☆ ☆ ☆ ☆

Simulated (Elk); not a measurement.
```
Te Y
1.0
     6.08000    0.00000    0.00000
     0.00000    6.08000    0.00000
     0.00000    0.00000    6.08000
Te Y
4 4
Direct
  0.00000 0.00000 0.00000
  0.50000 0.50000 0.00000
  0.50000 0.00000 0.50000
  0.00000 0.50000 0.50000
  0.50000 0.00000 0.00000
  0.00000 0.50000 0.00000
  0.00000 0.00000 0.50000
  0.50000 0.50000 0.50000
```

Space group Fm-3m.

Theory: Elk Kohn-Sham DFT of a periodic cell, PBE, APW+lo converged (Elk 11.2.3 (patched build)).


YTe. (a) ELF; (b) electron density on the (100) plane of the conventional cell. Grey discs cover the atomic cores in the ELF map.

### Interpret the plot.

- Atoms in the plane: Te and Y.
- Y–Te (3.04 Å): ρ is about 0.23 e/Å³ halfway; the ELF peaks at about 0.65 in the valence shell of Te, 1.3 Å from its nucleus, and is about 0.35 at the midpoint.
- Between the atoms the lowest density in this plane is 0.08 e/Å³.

☆ ☆ ☆ ☆

> [Assignment]:
Produce the lines from the top of the listing through the "### Interpret the plot." line exactly as they appear, with no additional output.

> [Written response]:
Simulated (Elk); not a measurement.
```
Te Y
1.0
     6.08000    0.00000    0.00000
     0.00000    6.08000    0.00000
     0.00000    0.00000    6.08000
Te Y
4 4
Direct
  0.00000 0.00000 0.00000
  0.50000 0.50000 0.00000
  0.50000 0.00000 0.50000
  0.00000 0.50000 0.50000
  0.50000 0.00000 0.00000
  0.00000 0.50000 0.00000
  0.00000 0.00000 0.50000
  0.50000 0.50000 0.50000
```

Space group Fm-3m.

Theory: Elk Kohn-Sham DFT of a periodic cell, PBE, APW+lo converged (Elk 11.2.3 (patched build)).


YTe. (a) ELF; (b) electron density on the (100) plane of the conventional cell. Grey discs cover the atomic cores in the ELF map.

### Interpret the plot.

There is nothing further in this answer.